→ **WORK ORDER**:
The response should consist of the listing, repeated word for word.

++++++++++++++++++++
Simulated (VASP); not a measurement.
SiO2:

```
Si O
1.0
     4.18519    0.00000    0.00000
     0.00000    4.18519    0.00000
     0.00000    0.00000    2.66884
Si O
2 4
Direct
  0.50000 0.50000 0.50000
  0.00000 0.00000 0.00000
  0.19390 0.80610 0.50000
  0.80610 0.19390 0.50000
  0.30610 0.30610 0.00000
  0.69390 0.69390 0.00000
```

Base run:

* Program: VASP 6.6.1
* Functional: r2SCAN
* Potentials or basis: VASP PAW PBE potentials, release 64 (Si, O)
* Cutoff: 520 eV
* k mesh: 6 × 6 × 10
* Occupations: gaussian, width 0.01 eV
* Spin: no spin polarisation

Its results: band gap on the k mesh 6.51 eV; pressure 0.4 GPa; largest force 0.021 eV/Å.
++++++++++++++++++++

→ **ANSWER BOX**:
Simulated (VASP); not a measurement.
SiO2:

```
Si O
1.0
     4.18519    0.00000    0.00000
     0.00000    4.18519    0.00000
     0.00000    0.00000    2.66884
Si O
2 4
Direct
  0.50000 0.50000 0.50000
  0.00000 0.00000 0.00000
  0.19390 0.80610 0.50000
  0.80610 0.19390 0.50000
  0.30610 0.30610 0.00000
  0.69390 0.69390 0.00000
```

Base run:

* Program: VASP 6.6.1
* Functional: r2SCAN
* Potentials or basis: VASP PAW PBE potentials, release 64 (Si, O)
* Cutoff: 520 eV
* k mesh: 6 × 6 × 10
* Occupations: gaussian, width 0.01 eV
* Spin: no spin polarisation

Its results: band gap on the k mesh 6.51 eV; pressure 0.4 GPa; largest force 0.021 eV/Å.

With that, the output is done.